**WORK INSTRUCTION**. Present the following data again exactly as it is shown.

**DATA RECORDS**.
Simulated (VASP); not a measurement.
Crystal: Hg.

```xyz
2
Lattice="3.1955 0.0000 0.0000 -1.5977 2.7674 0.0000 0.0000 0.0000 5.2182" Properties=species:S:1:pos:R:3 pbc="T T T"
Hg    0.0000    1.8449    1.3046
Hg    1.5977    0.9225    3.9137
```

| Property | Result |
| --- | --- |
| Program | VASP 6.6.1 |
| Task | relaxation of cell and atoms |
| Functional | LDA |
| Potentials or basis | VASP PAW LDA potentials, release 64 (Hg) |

**EXERCISE OUTPUT**.
Simulated (VASP); not a measurement.
Crystal: Hg.

```xyz
2
Lattice="3.1955 0.0000 0.0000 -1.5977 2.7674 0.0000 0.0000 0.0000 5.2182" Properties=species:S:1:pos:R:3 pbc="T T T"
Hg    0.0000    1.8449    1.3046
Hg    1.5977    0.9225    3.9137
```

| Property | Result |
| --- | --- |
| Program | VASP 6.6.1 |
| Task | relaxation of cell and atoms |
| Functional | LDA |
| Potentials or basis | VASP PAW LDA potentials, release 64 (Hg) |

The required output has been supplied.